→ **Work task**: When you reach the line containing "Lengths are in" in the entries below, begin reproducing lines exactly, and stop once the line containing "- Spin: not polarised" is done.

──────── Supplied entries
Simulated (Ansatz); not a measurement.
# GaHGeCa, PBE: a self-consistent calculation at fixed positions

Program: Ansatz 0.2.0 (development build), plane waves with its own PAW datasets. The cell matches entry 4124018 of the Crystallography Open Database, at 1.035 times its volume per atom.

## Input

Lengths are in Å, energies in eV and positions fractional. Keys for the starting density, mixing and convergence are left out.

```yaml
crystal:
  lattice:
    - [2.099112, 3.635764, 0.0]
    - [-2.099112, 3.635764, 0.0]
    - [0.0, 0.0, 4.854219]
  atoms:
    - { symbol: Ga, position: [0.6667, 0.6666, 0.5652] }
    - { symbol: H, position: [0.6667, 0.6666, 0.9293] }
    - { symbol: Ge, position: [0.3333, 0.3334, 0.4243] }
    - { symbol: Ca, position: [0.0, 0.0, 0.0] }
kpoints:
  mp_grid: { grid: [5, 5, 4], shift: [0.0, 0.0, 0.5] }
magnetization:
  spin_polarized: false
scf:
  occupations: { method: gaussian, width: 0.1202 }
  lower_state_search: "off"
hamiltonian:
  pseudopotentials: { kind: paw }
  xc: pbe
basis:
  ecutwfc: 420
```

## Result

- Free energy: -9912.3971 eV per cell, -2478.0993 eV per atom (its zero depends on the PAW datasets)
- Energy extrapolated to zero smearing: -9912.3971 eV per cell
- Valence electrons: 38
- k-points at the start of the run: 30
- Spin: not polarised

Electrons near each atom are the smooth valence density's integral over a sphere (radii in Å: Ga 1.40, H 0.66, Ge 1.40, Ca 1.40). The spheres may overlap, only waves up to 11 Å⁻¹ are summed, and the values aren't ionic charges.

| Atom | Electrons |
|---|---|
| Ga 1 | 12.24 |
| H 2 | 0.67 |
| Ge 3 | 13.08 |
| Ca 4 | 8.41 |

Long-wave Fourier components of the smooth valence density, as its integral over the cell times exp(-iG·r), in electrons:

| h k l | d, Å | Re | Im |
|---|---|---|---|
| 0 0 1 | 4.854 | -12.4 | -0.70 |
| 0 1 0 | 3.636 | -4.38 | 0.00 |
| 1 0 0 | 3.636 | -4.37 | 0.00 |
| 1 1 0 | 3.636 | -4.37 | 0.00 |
────────────────

→ **Answer area**:
Lengths are in Å, energies in eV and positions fractional. Keys for the starting density, mixing and convergence are left out.

```yaml
crystal:
  lattice:
    - [2.099112, 3.635764, 0.0]
    - [-2.099112, 3.635764, 0.0]
    - [0.0, 0.0, 4.854219]
  atoms:
    - { symbol: Ga, position: [0.6667, 0.6666, 0.5652] }
    - { symbol: H, position: [0.6667, 0.6666, 0.9293] }
    - { symbol: Ge, position: [0.3333, 0.3334, 0.4243] }
    - { symbol: Ca, position: [0.0, 0.0, 0.0] }
kpoints:
  mp_grid: { grid: [5, 5, 4], shift: [0.0, 0.0, 0.5] }
magnetization:
  spin_polarized: false
scf:
  occupations: { method: gaussian, width: 0.1202 }
  lower_state_search: "off"
hamiltonian:
  pseudopotentials: { kind: paw }
  xc: pbe
basis:
  ecutwfc: 420
```

## Result

- Free energy: -9912.3971 eV per cell, -2478.0993 eV per atom (its zero depends on the PAW datasets)
- Energy extrapolated to zero smearing: -9912.3971 eV per cell
- Valence electrons: 38
- k-points at the start of the run: 30
- Spin: not polarised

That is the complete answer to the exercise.